*** Opening of RECORDS SHOWN ***

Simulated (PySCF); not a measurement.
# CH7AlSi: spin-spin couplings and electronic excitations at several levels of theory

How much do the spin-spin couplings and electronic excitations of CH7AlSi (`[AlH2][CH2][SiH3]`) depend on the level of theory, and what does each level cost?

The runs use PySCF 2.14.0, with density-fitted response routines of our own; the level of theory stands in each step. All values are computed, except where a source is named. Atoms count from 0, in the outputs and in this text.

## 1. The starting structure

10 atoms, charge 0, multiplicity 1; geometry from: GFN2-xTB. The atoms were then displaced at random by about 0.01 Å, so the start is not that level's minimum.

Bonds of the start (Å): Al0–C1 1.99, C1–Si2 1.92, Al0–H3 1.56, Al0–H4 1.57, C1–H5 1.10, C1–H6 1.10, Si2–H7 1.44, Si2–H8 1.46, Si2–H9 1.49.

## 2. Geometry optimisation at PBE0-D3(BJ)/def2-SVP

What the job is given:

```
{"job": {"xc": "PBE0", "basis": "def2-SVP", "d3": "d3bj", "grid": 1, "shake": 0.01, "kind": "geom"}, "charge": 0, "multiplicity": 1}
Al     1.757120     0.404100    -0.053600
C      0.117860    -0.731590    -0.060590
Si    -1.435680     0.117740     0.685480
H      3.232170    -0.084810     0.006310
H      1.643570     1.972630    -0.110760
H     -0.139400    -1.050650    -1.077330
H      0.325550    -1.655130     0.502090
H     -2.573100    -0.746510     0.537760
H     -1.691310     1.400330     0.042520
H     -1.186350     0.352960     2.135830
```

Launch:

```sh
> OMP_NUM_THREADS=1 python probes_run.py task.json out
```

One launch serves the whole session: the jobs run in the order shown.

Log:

*** Close of RECORDS SHOWN ***

- [WORK ITEM] Beginning with the very first line of the material above, give each line again exactly, ending with the line that contains "How much do".

- [TASK RESPONSE]
Simulated (PySCF); not a measurement.
# CH7AlSi: spin-spin couplings and electronic excitations at several levels of theory

How much do the spin-spin couplings and electronic excitations of CH7AlSi (`[AlH2][CH2][SiH3]`) depend on the level of theory, and what does each level cost?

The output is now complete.